▶ _Supplied records_:
= Beginning of Section =
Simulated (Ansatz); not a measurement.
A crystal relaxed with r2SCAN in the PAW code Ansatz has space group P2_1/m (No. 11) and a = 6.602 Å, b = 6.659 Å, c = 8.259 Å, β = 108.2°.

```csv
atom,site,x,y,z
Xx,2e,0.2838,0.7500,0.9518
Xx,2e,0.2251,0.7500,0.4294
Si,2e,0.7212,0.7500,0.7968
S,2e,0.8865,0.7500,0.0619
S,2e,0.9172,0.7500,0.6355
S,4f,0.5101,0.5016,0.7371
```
= End of Section =

▶ _Work request_: Each line of the material above needs to be quoted exactly, please.

▶ _Written response_:
Simulated (Ansatz); not a measurement.
A crystal relaxed with r2SCAN in the PAW code Ansatz has space group P2_1/m (No. 11) and a = 6.602 Å, b = 6.659 Å, c = 8.259 Å, β = 108.2°.

```csv
atom,site,x,y,z
Xx,2e,0.2838,0.7500,0.9518
Xx,2e,0.2251,0.7500,0.4294
Si,2e,0.7212,0.7500,0.7968
S,2e,0.8865,0.7500,0.0619
S,2e,0.9172,0.7500,0.6355
S,4f,0.5101,0.5016,0.7371
```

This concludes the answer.